▶ [Requirement]
Print the whole listing below again, exactly as given.

▶ [Provided information]
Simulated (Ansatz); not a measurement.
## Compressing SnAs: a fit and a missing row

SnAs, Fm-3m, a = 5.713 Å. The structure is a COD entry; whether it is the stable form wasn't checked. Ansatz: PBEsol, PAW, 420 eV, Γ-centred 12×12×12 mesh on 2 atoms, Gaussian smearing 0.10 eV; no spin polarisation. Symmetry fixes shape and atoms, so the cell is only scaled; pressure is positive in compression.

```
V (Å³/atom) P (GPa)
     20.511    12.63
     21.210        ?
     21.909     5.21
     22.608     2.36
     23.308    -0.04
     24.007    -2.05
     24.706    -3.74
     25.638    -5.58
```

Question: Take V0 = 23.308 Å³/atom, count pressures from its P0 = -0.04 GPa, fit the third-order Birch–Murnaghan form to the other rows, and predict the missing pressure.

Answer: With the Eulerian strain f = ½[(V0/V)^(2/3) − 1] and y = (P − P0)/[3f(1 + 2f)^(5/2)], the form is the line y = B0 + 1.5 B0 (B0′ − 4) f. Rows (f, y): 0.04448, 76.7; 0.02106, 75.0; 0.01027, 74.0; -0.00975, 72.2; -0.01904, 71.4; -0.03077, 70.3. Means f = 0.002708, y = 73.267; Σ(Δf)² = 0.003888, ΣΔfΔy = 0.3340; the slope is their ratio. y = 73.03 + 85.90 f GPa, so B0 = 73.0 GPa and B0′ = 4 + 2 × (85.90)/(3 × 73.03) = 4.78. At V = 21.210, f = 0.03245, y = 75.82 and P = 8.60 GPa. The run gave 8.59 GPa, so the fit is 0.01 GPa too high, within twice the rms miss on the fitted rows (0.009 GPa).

▶ [Answer area]
Simulated (Ansatz); not a measurement.
## Compressing SnAs: a fit and a missing row

SnAs, Fm-3m, a = 5.713 Å. The structure is a COD entry; whether it is the stable form wasn't checked. Ansatz: PBEsol, PAW, 420 eV, Γ-centred 12×12×12 mesh on 2 atoms, Gaussian smearing 0.10 eV; no spin polarisation. Symmetry fixes shape and atoms, so the cell is only scaled; pressure is positive in compression.

```
V (Å³/atom) P (GPa)
     20.511    12.63
     21.210        ?
     21.909     5.21
     22.608     2.36
     23.308    -0.04
     24.007    -2.05
     24.706    -3.74
     25.638    -5.58
```

Question: Take V0 = 23.308 Å³/atom, count pressures from its P0 = -0.04 GPa, fit the third-order Birch–Murnaghan form to the other rows, and predict the missing pressure.

Answer: With the Eulerian strain f = ½[(V0/V)^(2/3) − 1] and y = (P − P0)/[3f(1 + 2f)^(5/2)], the form is the line y = B0 + 1.5 B0 (B0′ − 4) f. Rows (f, y): 0.04448, 76.7; 0.02106, 75.0; 0.01027, 74.0; -0.00975, 72.2; -0.01904, 71.4; -0.03077, 70.3. Means f = 0.002708, y = 73.267; Σ(Δf)² = 0.003888, ΣΔfΔy = 0.3340; the slope is their ratio. y = 73.03 + 85.90 f GPa, so B0 = 73.0 GPa and B0′ = 4 + 2 × (85.90)/(3 × 73.03) = 4.78. At V = 21.210, f = 0.03245, y = 75.82 and P = 8.60 GPa. The run gave 8.59 GPa, so the fit is 0.01 GPa too high, within twice the rms miss on the fitted rows (0.009 GPa).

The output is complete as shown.